### Provided material
--

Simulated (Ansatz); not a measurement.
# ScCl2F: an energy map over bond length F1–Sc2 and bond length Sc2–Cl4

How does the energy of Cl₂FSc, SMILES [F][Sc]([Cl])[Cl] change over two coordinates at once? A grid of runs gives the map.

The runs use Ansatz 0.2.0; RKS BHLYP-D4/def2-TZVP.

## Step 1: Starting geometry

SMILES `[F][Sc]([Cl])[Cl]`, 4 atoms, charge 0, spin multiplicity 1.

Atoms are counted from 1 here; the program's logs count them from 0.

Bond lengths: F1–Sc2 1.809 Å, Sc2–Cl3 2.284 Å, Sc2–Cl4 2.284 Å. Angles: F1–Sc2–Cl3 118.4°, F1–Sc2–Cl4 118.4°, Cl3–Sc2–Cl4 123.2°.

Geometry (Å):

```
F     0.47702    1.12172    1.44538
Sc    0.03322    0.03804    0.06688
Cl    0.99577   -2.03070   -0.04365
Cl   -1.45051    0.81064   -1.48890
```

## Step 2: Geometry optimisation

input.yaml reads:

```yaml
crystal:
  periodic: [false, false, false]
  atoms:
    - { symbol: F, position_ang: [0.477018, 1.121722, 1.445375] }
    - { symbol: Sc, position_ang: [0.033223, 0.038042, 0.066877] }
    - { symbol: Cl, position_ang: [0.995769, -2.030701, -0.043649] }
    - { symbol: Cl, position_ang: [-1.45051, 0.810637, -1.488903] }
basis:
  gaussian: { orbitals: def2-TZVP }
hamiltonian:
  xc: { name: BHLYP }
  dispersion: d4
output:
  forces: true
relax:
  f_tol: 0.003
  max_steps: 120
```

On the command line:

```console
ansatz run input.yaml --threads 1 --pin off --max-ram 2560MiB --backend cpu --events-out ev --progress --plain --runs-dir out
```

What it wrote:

--

### Work order
Above are the records; copy exactly the lines from the line with "The runs use" through the line with "Bond lengths: F1–Sc2", both included.

### Answer section
The runs use Ansatz 0.2.0; RKS BHLYP-D4/def2-TZVP.

## Step 1: Starting geometry

SMILES `[F][Sc]([Cl])[Cl]`, 4 atoms, charge 0, spin multiplicity 1.

Atoms are counted from 1 here; the program's logs count them from 0.

Bond lengths: F1–Sc2 1.809 Å, Sc2–Cl3 2.284 Å, Sc2–Cl4 2.284 Å. Angles: F1–Sc2–Cl3 118.4°, F1–Sc2–Cl4 118.4°, Cl3–Sc2–Cl4 123.2°.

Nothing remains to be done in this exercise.